**LISTED ENTRIES**
= = =

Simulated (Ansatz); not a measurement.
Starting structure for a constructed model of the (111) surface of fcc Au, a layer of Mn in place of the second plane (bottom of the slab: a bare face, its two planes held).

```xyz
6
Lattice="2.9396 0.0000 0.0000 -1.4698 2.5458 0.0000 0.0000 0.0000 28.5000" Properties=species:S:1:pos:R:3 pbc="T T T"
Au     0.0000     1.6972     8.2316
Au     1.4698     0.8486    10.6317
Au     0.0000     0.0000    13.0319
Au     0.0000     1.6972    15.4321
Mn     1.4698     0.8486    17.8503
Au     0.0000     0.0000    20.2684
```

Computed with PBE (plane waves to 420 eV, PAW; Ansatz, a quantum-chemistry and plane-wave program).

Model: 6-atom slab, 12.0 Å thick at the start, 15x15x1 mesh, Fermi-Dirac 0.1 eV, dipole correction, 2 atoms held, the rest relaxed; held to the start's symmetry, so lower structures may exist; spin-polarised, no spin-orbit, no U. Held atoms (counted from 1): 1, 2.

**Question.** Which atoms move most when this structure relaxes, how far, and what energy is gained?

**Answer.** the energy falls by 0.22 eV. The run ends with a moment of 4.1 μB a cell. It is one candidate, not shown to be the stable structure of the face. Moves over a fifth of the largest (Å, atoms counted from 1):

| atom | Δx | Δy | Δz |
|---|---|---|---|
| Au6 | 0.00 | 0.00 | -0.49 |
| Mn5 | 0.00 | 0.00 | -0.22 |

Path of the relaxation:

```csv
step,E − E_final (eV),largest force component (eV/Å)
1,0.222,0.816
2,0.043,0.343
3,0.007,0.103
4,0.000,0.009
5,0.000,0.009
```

= = =

**EXERCISE**
Reproduce, please, the lines of the material from its first line down to the line containing "energy is gained?", keeping both ends and nothing beyond them.

**PROBLEM SOLUTION**
Simulated (Ansatz); not a measurement.
Starting structure for a constructed model of the (111) surface of fcc Au, a layer of Mn in place of the second plane (bottom of the slab: a bare face, its two planes held).

```xyz
6
Lattice="2.9396 0.0000 0.0000 -1.4698 2.5458 0.0000 0.0000 0.0000 28.5000" Properties=species:S:1:pos:R:3 pbc="T T T"
Au     0.0000     1.6972     8.2316
Au     1.4698     0.8486    10.6317
Au     0.0000     0.0000    13.0319
Au     0.0000     1.6972    15.4321
Mn     1.4698     0.8486    17.8503
Au     0.0000     0.0000    20.2684
```

Computed with PBE (plane waves to 420 eV, PAW; Ansatz, a quantum-chemistry and plane-wave program).

Model: 6-atom slab, 12.0 Å thick at the start, 15x15x1 mesh, Fermi-Dirac 0.1 eV, dipole correction, 2 atoms held, the rest relaxed; held to the start's symmetry, so lower structures may exist; spin-polarised, no spin-orbit, no U. Held atoms (counted from 1): 1, 2.

**Question.** Which atoms move most when this structure relaxes, how far, and what energy is gained?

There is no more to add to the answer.